EXCERPTED DATA:
_____
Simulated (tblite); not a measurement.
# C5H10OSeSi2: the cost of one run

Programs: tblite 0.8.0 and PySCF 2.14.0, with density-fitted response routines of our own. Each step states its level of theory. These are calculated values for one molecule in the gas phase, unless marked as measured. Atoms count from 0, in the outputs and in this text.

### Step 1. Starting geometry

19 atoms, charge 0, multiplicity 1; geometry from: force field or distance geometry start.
_____

REQUIREMENT:
Nothing above should be left out. Print all the records exactly.

TASK ANSWER:
Simulated (tblite); not a measurement.
# C5H10OSeSi2: the cost of one run

Programs: tblite 0.8.0 and PySCF 2.14.0, with density-fitted response routines of our own. Each step states its level of theory. These are calculated values for one molecule in the gas phase, unless marked as measured. Atoms count from 0, in the outputs and in this text.

### Step 1. Starting geometry

19 atoms, charge 0, multiplicity 1; geometry from: force field or distance geometry start.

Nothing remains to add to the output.